WORK ITEM
An exact copy of the whole listing is required.

EXERCISE DATA
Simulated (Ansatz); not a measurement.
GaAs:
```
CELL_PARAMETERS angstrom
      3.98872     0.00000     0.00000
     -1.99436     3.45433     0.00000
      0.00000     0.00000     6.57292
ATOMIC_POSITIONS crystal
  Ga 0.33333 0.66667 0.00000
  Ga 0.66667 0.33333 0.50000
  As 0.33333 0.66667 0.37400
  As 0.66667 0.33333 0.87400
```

EXERCISE OUTPUT
Simulated (Ansatz); not a measurement.
GaAs:
```
CELL_PARAMETERS angstrom
      3.98872     0.00000     0.00000
     -1.99436     3.45433     0.00000
      0.00000     0.00000     6.57292
ATOMIC_POSITIONS crystal
  Ga 0.33333 0.66667 0.00000
  Ga 0.66667 0.33333 0.50000
  As 0.33333 0.66667 0.37400
  As 0.66667 0.33333 0.87400
```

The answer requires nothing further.